WORK INSTRUCTION: Take the material below and reproduce, word for word, only the lines from the line with "(D) SIGMA is far too large" through the line with "A, molecular dynamics".

[[ RECORDED INFORMATION, beginning ]]

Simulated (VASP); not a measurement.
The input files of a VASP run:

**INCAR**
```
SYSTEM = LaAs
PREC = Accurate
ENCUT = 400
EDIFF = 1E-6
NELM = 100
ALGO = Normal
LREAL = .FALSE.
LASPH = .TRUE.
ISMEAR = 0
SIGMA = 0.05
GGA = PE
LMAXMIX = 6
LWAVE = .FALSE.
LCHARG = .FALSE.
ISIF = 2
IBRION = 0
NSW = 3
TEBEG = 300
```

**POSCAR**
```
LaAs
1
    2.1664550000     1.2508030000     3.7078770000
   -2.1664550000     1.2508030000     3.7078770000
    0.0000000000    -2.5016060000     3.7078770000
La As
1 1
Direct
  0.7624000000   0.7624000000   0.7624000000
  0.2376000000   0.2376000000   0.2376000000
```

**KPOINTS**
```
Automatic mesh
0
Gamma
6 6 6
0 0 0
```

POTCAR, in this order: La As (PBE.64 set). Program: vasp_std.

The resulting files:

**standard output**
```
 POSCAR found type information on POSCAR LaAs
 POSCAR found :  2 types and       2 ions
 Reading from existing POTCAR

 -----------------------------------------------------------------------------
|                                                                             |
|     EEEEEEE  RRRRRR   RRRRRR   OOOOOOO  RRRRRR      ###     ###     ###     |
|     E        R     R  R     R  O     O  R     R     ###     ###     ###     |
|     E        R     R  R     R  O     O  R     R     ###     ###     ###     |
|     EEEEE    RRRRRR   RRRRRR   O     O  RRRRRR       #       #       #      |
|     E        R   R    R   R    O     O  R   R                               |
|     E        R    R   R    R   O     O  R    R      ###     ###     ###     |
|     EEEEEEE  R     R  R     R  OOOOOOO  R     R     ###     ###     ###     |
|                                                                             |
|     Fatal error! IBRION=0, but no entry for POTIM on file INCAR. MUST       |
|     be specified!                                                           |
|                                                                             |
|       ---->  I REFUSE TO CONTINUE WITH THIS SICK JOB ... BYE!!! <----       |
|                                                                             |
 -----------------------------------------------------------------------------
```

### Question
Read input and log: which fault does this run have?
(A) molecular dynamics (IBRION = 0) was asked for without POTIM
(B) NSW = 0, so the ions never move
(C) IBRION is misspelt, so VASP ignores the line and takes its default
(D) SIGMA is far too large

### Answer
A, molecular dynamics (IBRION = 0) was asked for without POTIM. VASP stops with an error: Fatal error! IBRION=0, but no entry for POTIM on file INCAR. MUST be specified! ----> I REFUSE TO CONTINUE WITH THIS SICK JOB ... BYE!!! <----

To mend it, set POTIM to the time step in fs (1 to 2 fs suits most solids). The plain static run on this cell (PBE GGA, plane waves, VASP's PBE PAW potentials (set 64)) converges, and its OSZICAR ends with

[[ RECORDED INFORMATION, end ]]

YOUR SOLUTION:
(D) SIGMA is far too large

### Answer
A, molecular dynamics (IBRION = 0) was asked for without POTIM. VASP stops with an error: Fatal error! IBRION=0, but no entry for POTIM on file INCAR. MUST be specified! ----> I REFUSE TO CONTINUE WITH THIS SICK JOB ... BYE!!! <----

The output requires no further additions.